<<<<
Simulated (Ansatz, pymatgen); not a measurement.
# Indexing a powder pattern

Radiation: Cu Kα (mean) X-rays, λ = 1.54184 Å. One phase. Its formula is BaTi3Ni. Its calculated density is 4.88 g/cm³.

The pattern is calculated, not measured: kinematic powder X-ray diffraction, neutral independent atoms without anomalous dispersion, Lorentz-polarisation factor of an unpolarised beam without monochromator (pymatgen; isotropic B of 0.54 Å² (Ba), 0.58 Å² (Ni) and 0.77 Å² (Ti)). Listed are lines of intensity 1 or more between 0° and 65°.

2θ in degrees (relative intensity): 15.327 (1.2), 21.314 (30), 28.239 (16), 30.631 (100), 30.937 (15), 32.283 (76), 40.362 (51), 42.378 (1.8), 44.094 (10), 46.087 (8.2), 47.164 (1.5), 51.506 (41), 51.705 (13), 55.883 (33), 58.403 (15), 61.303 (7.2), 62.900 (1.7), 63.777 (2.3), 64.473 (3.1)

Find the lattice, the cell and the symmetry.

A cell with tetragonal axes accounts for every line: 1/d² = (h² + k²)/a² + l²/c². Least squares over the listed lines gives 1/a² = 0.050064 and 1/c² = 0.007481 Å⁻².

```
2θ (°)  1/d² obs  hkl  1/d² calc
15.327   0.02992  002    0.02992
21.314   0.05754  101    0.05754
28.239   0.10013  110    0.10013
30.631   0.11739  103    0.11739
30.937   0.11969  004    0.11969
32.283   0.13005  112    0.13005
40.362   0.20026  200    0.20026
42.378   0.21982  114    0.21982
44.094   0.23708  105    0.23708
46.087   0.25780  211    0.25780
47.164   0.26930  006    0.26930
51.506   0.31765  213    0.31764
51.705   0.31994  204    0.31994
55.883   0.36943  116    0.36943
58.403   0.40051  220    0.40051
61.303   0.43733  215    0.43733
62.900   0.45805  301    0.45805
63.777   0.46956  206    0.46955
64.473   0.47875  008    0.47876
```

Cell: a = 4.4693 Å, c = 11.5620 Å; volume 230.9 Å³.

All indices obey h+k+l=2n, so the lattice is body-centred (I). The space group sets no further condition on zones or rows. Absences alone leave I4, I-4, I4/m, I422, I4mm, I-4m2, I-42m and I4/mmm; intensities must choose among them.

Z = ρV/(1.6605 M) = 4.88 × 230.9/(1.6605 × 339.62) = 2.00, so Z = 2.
>>>>

Please give back exactly the lines of the listing above that run from the one containing "Radiation: Cu Kα" through the one containing "All indices obey", and only those.

Radiation: Cu Kα (mean) X-rays, λ = 1.54184 Å. One phase. Its formula is BaTi3Ni. Its calculated density is 4.88 g/cm³.

The pattern is calculated, not measured: kinematic powder X-ray diffraction, neutral independent atoms without anomalous dispersion, Lorentz-polarisation factor of an unpolarised beam without monochromator (pymatgen; isotropic B of 0.54 Å² (Ba), 0.58 Å² (Ni) and 0.77 Å² (Ti)). Listed are lines of intensity 1 or more between 0° and 65°.

2θ in degrees (relative intensity): 15.327 (1.2), 21.314 (30), 28.239 (16), 30.631 (100), 30.937 (15), 32.283 (76), 40.362 (51), 42.378 (1.8), 44.094 (10), 46.087 (8.2), 47.164 (1.5), 51.506 (41), 51.705 (13), 55.883 (33), 58.403 (15), 61.303 (7.2), 62.900 (1.7), 63.777 (2.3), 64.473 (3.1)

Find the lattice, the cell and the symmetry.

A cell with tetragonal axes accounts for every line: 1/d² = (h² + k²)/a² + l²/c². Least squares over the listed lines gives 1/a² = 0.050064 and 1/c² = 0.007481 Å⁻².

```
2θ (°)  1/d² obs  hkl  1/d² calc
15.327   0.02992  002    0.02992
21.314   0.05754  101    0.05754
28.239   0.10013  110    0.10013
30.631   0.11739  103    0.11739
30.937   0.11969  004    0.11969
32.283   0.13005  112    0.13005
40.362   0.20026  200    0.20026
42.378   0.21982  114    0.21982
44.094   0.23708  105    0.23708
46.087   0.25780  211    0.25780
47.164   0.26930  006    0.26930
51.506   0.31765  213    0.31764
51.705   0.31994  204    0.31994
55.883   0.36943  116    0.36943
58.403   0.40051  220    0.40051
61.303   0.43733  215    0.43733
62.900   0.45805  301    0.45805
63.777   0.46956  206    0.46955
64.473   0.47875  008    0.47876
```

Cell: a = 4.4693 Å, c = 11.5620 Å; volume 230.9 Å³.

All indices obey h+k+l=2n, so the lattice is body-centred (I). The space group sets no further condition on zones or rows. Absences alone leave I4, I-4, I4/m, I422, I4mm, I-4m2, I-42m and I4/mmm; intensities must choose among them.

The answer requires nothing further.